Entries shown
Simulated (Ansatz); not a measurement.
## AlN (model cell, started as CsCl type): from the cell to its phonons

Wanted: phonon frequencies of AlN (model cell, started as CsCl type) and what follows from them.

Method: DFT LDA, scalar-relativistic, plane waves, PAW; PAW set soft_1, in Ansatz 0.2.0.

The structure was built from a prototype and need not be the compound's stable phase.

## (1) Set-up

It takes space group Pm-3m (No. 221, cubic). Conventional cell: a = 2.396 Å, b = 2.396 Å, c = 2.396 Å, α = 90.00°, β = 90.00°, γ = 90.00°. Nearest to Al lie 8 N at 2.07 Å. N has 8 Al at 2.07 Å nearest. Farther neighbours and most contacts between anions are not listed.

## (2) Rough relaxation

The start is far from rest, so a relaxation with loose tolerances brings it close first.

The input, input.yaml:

Task item
Reproduce every line above without error.

Result
Simulated (Ansatz); not a measurement.
## AlN (model cell, started as CsCl type): from the cell to its phonons

Wanted: phonon frequencies of AlN (model cell, started as CsCl type) and what follows from them.

Method: DFT LDA, scalar-relativistic, plane waves, PAW; PAW set soft_1, in Ansatz 0.2.0.

The structure was built from a prototype and need not be the compound's stable phase.

## (1) Set-up

It takes space group Pm-3m (No. 221, cubic). Conventional cell: a = 2.396 Å, b = 2.396 Å, c = 2.396 Å, α = 90.00°, β = 90.00°, γ = 90.00°. Nearest to Al lie 8 N at 2.07 Å. N has 8 Al at 2.07 Å nearest. Farther neighbours and most contacts between anions are not listed.

## (2) Rough relaxation

The start is far from rest, so a relaxation with loose tolerances brings it close first.

The input, input.yaml:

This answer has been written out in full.